* **Excerpted records**:
Segment Open

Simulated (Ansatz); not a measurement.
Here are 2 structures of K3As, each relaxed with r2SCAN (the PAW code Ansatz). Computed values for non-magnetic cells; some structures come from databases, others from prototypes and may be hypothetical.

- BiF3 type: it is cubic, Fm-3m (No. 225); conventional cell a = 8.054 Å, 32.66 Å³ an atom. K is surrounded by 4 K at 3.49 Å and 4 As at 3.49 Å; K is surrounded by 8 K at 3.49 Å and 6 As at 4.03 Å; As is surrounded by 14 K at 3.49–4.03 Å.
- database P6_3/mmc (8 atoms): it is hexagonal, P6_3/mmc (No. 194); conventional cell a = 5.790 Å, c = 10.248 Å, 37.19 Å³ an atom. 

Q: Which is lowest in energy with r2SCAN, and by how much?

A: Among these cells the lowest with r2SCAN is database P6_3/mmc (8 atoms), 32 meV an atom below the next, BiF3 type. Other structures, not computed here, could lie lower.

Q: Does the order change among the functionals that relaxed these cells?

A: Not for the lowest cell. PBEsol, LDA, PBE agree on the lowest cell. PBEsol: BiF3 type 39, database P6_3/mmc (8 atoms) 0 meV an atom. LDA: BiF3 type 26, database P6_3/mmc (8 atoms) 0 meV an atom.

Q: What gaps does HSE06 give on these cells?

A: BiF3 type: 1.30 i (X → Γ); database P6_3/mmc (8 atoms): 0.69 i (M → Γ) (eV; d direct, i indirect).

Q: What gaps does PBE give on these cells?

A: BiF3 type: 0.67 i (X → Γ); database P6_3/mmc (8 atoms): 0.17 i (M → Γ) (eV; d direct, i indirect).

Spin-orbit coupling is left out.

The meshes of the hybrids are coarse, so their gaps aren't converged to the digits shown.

Segment Closed

* **Activity**:
Given the records above, reproduce precisely and only the lines between the line holding "A: BiF3 type: 1.30" and the line holding "Spin-orbit coupling is left out.", inclusive.

* **Answer area**:
A: BiF3 type: 1.30 i (X → Γ); database P6_3/mmc (8 atoms): 0.69 i (M → Γ) (eV; d direct, i indirect).

Q: What gaps does PBE give on these cells?

A: BiF3 type: 0.67 i (X → Γ); database P6_3/mmc (8 atoms): 0.17 i (M → Γ) (eV; d direct, i indirect).

Spin-orbit coupling is left out.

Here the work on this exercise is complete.